LISTED RECORDS =
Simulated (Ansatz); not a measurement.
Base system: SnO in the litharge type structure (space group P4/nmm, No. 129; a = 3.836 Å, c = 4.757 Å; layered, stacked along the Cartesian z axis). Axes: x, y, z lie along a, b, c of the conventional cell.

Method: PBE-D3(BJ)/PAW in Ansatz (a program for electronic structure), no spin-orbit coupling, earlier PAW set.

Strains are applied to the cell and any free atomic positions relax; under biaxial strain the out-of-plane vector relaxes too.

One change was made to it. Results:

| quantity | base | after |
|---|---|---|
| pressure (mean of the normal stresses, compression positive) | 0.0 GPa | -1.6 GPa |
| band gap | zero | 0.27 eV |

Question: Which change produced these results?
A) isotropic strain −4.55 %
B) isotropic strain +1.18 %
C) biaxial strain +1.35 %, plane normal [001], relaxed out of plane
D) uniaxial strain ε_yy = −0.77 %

WORK REQUEST = Nothing beyond the lines from the start of the entries through the line with "Method: PBE-D3(BJ)/PAW in" should appear. Repeat those lines exactly, both ends included.

EXERCISE OUTPUT =
Simulated (Ansatz); not a measurement.
Base system: SnO in the litharge type structure (space group P4/nmm, No. 129; a = 3.836 Å, c = 4.757 Å; layered, stacked along the Cartesian z axis). Axes: x, y, z lie along a, b, c of the conventional cell.

Method: PBE-D3(BJ)/PAW in Ansatz (a program for electronic structure), no spin-orbit coupling, earlier PAW set.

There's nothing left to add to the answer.